» Brief
Only the lines from the start of the material through the line containing "Take V0 = 21.012" are to be extracted, exactly as they appear.

» Raw data
......

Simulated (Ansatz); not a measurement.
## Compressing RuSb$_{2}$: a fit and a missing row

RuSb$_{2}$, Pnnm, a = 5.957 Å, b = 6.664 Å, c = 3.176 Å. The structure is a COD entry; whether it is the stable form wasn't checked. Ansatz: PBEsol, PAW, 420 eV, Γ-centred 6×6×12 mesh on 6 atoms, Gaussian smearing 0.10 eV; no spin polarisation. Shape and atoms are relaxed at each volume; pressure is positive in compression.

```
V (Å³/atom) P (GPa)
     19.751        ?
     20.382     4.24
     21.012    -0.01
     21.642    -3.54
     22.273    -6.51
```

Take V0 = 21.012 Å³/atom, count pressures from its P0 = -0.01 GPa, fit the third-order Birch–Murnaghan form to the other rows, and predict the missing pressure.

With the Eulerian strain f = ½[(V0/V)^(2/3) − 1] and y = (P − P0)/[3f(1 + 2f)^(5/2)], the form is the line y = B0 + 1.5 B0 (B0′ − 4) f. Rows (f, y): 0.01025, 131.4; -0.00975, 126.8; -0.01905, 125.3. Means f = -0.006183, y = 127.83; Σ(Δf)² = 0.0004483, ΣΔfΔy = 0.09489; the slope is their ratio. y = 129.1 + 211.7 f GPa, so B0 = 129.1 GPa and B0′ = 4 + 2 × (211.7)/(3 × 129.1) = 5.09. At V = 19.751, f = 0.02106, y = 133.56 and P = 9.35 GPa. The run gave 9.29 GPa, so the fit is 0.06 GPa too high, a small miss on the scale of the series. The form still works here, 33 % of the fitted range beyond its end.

......

» Response area
Simulated (Ansatz); not a measurement.
## Compressing RuSb$_{2}$: a fit and a missing row

RuSb$_{2}$, Pnnm, a = 5.957 Å, b = 6.664 Å, c = 3.176 Å. The structure is a COD entry; whether it is the stable form wasn't checked. Ansatz: PBEsol, PAW, 420 eV, Γ-centred 6×6×12 mesh on 6 atoms, Gaussian smearing 0.10 eV; no spin polarisation. Shape and atoms are relaxed at each volume; pressure is positive in compression.

```
V (Å³/atom) P (GPa)
     19.751        ?
     20.382     4.24
     21.012    -0.01
     21.642    -3.54
     22.273    -6.51
```

Take V0 = 21.012 Å³/atom, count pressures from its P0 = -0.01 GPa, fit the third-order Birch–Murnaghan form to the other rows, and predict the missing pressure.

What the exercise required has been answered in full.